== Requirement ==
Your task is to reproduce the entries below word for word.

Segment Open
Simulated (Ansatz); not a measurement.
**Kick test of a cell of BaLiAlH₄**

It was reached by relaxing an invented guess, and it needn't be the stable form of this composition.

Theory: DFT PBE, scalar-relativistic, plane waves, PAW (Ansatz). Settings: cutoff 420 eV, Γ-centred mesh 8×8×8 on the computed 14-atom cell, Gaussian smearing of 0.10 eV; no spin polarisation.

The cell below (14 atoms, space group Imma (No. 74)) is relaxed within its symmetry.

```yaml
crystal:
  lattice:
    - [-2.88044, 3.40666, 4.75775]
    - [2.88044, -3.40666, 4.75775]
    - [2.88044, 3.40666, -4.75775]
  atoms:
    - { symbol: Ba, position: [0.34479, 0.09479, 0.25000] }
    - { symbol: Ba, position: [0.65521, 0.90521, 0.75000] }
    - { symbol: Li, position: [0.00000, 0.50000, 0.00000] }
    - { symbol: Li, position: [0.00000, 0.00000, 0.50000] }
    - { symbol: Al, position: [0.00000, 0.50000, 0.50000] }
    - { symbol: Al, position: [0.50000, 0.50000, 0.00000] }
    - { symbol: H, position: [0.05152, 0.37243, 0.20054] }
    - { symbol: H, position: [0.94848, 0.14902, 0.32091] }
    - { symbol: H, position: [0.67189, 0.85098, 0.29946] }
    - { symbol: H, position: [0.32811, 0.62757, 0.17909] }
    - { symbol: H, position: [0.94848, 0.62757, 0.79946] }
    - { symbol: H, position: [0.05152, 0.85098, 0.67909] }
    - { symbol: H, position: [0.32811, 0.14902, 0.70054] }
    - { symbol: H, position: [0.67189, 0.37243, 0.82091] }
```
Segment Closed

== Answer area ==
Simulated (Ansatz); not a measurement.
**Kick test of a cell of BaLiAlH₄**

It was reached by relaxing an invented guess, and it needn't be the stable form of this composition.

Theory: DFT PBE, scalar-relativistic, plane waves, PAW (Ansatz). Settings: cutoff 420 eV, Γ-centred mesh 8×8×8 on the computed 14-atom cell, Gaussian smearing of 0.10 eV; no spin polarisation.

The cell below (14 atoms, space group Imma (No. 74)) is relaxed within its symmetry.

```yaml
crystal:
  lattice:
    - [-2.88044, 3.40666, 4.75775]
    - [2.88044, -3.40666, 4.75775]
    - [2.88044, 3.40666, -4.75775]
  atoms:
    - { symbol: Ba, position: [0.34479, 0.09479, 0.25000] }
    - { symbol: Ba, position: [0.65521, 0.90521, 0.75000] }
    - { symbol: Li, position: [0.00000, 0.50000, 0.00000] }
    - { symbol: Li, position: [0.00000, 0.00000, 0.50000] }
    - { symbol: Al, position: [0.00000, 0.50000, 0.50000] }
    - { symbol: Al, position: [0.50000, 0.50000, 0.00000] }
    - { symbol: H, position: [0.05152, 0.37243, 0.20054] }
    - { symbol: H, position: [0.94848, 0.14902, 0.32091] }
    - { symbol: H, position: [0.67189, 0.85098, 0.29946] }
    - { symbol: H, position: [0.32811, 0.62757, 0.17909] }
    - { symbol: H, position: [0.94848, 0.62757, 0.79946] }
    - { symbol: H, position: [0.05152, 0.85098, 0.67909] }
    - { symbol: H, position: [0.32811, 0.14902, 0.70054] }
    - { symbol: H, position: [0.67189, 0.37243, 0.82091] }
```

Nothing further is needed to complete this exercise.